Assignment: Within the entries below, the lines from the one with "Task: Give the" through the one with "Result: Chalcedony -0.72;" are to be set down exactly, both ends kept.

Study material:
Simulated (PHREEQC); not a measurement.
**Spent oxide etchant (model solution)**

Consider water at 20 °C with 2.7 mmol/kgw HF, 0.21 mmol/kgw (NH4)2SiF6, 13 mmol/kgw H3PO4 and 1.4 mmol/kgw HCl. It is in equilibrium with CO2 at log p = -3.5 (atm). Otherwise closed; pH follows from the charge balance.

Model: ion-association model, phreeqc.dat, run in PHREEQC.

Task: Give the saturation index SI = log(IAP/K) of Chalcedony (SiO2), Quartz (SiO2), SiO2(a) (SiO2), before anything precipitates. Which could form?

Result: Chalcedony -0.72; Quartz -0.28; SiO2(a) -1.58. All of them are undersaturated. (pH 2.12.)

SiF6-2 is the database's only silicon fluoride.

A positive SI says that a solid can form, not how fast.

Problem solution:
Task: Give the saturation index SI = log(IAP/K) of Chalcedony (SiO2), Quartz (SiO2), SiO2(a) (SiO2), before anything precipitates. Which could form?

Result: Chalcedony -0.72; Quartz -0.28; SiO2(a) -1.58. All of them are undersaturated. (pH 2.12.)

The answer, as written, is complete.